## Work instruction
Repeat the entries exactly. Leave nothing out.

## Data listing
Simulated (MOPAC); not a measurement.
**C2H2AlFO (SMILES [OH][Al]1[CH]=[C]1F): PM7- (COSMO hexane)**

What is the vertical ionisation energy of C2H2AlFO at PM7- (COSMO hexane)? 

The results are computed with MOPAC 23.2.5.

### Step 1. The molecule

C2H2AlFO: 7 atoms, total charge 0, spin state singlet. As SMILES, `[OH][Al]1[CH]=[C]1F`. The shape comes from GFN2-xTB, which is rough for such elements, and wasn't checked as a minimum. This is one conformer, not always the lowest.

## Reply
Simulated (MOPAC); not a measurement.
**C2H2AlFO (SMILES [OH][Al]1[CH]=[C]1F): PM7- (COSMO hexane)**

What is the vertical ionisation energy of C2H2AlFO at PM7- (COSMO hexane)? 

The results are computed with MOPAC 23.2.5.

### Step 1. The molecule

C2H2AlFO: 7 atoms, total charge 0, spin state singlet. As SMILES, `[OH][Al]1[CH]=[C]1F`. The shape comes from GFN2-xTB, which is rough for such elements, and wasn't checked as a minimum. This is one conformer, not always the lowest.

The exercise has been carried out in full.